* _Required action_
Find the line with "Cell and atoms" in the entries below. Repeat it, every following line, and the line with "The lowest free state (state", exactly and with nothing added.

* _Data records_
Content starts

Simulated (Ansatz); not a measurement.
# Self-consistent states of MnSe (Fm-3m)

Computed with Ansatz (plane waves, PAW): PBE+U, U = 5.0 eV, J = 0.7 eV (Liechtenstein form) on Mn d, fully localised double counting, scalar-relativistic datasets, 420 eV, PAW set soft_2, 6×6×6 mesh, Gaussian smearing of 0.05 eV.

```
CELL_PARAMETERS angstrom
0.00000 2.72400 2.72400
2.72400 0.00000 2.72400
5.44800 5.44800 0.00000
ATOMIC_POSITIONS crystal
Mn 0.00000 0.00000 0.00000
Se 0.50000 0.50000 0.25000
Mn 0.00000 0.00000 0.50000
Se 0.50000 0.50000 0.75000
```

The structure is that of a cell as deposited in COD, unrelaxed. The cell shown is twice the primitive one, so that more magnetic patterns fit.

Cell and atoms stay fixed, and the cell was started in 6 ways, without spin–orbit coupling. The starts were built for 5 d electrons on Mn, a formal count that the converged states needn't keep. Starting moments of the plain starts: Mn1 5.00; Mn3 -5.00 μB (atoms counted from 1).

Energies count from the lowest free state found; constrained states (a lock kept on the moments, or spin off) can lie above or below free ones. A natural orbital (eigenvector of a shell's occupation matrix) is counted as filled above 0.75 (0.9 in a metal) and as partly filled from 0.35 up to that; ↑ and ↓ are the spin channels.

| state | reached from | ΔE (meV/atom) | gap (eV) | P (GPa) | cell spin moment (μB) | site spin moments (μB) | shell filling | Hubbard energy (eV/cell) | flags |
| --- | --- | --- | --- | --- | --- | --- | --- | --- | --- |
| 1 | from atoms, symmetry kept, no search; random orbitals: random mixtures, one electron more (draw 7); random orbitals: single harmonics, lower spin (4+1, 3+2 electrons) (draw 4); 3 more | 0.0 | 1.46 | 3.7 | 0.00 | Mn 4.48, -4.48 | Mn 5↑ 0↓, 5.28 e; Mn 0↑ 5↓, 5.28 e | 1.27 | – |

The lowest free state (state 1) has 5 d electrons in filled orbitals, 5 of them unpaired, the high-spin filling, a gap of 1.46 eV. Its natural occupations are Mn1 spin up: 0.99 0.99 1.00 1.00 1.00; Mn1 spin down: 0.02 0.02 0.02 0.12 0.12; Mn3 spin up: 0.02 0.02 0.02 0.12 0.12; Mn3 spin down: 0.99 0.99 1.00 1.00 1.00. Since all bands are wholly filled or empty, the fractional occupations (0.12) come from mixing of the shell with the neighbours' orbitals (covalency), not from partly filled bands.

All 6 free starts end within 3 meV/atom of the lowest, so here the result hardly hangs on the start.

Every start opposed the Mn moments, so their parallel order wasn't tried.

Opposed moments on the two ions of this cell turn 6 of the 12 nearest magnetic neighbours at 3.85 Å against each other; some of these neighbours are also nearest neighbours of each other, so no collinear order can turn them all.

Content ends

* _Expected answer_
Cell and atoms stay fixed, and the cell was started in 6 ways, without spin–orbit coupling. The starts were built for 5 d electrons on Mn, a formal count that the converged states needn't keep. Starting moments of the plain starts: Mn1 5.00; Mn3 -5.00 μB (atoms counted from 1).

Energies count from the lowest free state found; constrained states (a lock kept on the moments, or spin off) can lie above or below free ones. A natural orbital (eigenvector of a shell's occupation matrix) is counted as filled above 0.75 (0.9 in a metal) and as partly filled from 0.35 up to that; ↑ and ↓ are the spin channels.

| state | reached from | ΔE (meV/atom) | gap (eV) | P (GPa) | cell spin moment (μB) | site spin moments (μB) | shell filling | Hubbard energy (eV/cell) | flags |
| --- | --- | --- | --- | --- | --- | --- | --- | --- | --- |
| 1 | from atoms, symmetry kept, no search; random orbitals: random mixtures, one electron more (draw 7); random orbitals: single harmonics, lower spin (4+1, 3+2 electrons) (draw 4); 3 more | 0.0 | 1.46 | 3.7 | 0.00 | Mn 4.48, -4.48 | Mn 5↑ 0↓, 5.28 e; Mn 0↑ 5↓, 5.28 e | 1.27 | – |

The lowest free state (state 1) has 5 d electrons in filled orbitals, 5 of them unpaired, the high-spin filling, a gap of 1.46 eV. Its natural occupations are Mn1 spin up: 0.99 0.99 1.00 1.00 1.00; Mn1 spin down: 0.02 0.02 0.02 0.12 0.12; Mn3 spin up: 0.02 0.02 0.02 0.12 0.12; Mn3 spin down: 0.99 0.99 1.00 1.00 1.00. Since all bands are wholly filled or empty, the fractional occupations (0.12) come from mixing of the shell with the neighbours' orbitals (covalency), not from partly filled bands.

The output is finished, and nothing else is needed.